Records provided:
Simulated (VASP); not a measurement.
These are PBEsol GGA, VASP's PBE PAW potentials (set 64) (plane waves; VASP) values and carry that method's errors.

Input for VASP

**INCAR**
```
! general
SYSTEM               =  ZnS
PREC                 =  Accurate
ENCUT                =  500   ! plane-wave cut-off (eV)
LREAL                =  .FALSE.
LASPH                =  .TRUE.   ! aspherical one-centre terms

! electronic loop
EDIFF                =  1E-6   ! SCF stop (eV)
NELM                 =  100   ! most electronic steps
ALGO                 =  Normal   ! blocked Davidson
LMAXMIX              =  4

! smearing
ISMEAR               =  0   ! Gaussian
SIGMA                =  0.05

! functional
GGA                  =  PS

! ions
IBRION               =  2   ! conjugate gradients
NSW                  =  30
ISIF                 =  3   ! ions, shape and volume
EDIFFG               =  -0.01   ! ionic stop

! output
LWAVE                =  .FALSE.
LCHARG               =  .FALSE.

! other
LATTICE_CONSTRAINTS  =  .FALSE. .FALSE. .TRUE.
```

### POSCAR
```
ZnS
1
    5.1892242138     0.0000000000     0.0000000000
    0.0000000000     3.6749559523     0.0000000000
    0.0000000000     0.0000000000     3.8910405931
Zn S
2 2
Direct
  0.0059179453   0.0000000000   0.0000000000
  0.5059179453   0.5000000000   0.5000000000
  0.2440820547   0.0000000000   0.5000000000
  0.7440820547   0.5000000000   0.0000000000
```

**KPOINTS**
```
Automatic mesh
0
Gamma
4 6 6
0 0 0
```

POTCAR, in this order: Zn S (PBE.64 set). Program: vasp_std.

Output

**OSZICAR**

Work item:
The response should consist of every record, written out exactly as given.

Written response:
Simulated (VASP); not a measurement.
These are PBEsol GGA, VASP's PBE PAW potentials (set 64) (plane waves; VASP) values and carry that method's errors.

Input for VASP

**INCAR**
```
! general
SYSTEM               =  ZnS
PREC                 =  Accurate
ENCUT                =  500   ! plane-wave cut-off (eV)
LREAL                =  .FALSE.
LASPH                =  .TRUE.   ! aspherical one-centre terms

! electronic loop
EDIFF                =  1E-6   ! SCF stop (eV)
NELM                 =  100   ! most electronic steps
ALGO                 =  Normal   ! blocked Davidson
LMAXMIX              =  4

! smearing
ISMEAR               =  0   ! Gaussian
SIGMA                =  0.05

! functional
GGA                  =  PS

! ions
IBRION               =  2   ! conjugate gradients
NSW                  =  30
ISIF                 =  3   ! ions, shape and volume
EDIFFG               =  -0.01   ! ionic stop

! output
LWAVE                =  .FALSE.
LCHARG               =  .FALSE.

! other
LATTICE_CONSTRAINTS  =  .FALSE. .FALSE. .TRUE.
```

### POSCAR
```
ZnS
1
    5.1892242138     0.0000000000     0.0000000000
    0.0000000000     3.6749559523     0.0000000000
    0.0000000000     0.0000000000     3.8910405931
Zn S
2 2
Direct
  0.0059179453   0.0000000000   0.0000000000
  0.5059179453   0.5000000000   0.5000000000
  0.2440820547   0.0000000000   0.5000000000
  0.7440820547   0.5000000000   0.0000000000
```

**KPOINTS**
```
Automatic mesh
0
Gamma
4 6 6
0 0 0
```

POTCAR, in this order: Zn S (PBE.64 set). Program: vasp_std.

Output

**OSZICAR**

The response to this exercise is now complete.